[SUPPLIED ENTRIES]
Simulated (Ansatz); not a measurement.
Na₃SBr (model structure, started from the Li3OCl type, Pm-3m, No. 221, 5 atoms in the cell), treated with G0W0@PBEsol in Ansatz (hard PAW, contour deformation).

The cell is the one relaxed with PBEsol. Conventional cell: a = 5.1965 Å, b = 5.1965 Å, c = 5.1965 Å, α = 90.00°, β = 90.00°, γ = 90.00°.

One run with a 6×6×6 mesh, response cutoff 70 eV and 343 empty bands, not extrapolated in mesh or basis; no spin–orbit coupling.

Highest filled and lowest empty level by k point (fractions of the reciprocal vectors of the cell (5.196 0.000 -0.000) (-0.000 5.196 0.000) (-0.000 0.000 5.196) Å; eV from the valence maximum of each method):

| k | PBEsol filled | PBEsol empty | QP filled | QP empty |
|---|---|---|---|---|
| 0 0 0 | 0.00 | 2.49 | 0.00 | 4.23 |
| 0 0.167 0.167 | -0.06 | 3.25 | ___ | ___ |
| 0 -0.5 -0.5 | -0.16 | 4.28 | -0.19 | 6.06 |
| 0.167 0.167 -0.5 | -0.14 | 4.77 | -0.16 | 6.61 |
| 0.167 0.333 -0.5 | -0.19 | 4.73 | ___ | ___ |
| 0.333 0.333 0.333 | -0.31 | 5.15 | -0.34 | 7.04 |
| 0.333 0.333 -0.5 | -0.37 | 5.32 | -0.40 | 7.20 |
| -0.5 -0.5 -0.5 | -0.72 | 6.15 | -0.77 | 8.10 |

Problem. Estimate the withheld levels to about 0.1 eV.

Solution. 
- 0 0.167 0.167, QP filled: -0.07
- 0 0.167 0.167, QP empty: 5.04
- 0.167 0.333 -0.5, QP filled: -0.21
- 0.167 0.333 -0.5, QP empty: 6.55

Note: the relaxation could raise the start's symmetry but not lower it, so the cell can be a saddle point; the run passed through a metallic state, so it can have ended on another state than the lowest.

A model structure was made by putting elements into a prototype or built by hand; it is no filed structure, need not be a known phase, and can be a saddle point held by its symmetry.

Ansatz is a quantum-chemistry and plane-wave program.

[BRIEF] The output must consist solely of the lines from the first line of the records through the line containing "0.00 | 4.23 |", reproduced exactly.

[ANSWER SPACE]
Simulated (Ansatz); not a measurement.
Na₃SBr (model structure, started from the Li3OCl type, Pm-3m, No. 221, 5 atoms in the cell), treated with G0W0@PBEsol in Ansatz (hard PAW, contour deformation).

The cell is the one relaxed with PBEsol. Conventional cell: a = 5.1965 Å, b = 5.1965 Å, c = 5.1965 Å, α = 90.00°, β = 90.00°, γ = 90.00°.

One run with a 6×6×6 mesh, response cutoff 70 eV and 343 empty bands, not extrapolated in mesh or basis; no spin–orbit coupling.

Highest filled and lowest empty level by k point (fractions of the reciprocal vectors of the cell (5.196 0.000 -0.000) (-0.000 5.196 0.000) (-0.000 0.000 5.196) Å; eV from the valence maximum of each method):

| k | PBEsol filled | PBEsol empty | QP filled | QP empty |
|---|---|---|---|---|
| 0 0 0 | 0.00 | 2.49 | 0.00 | 4.23 |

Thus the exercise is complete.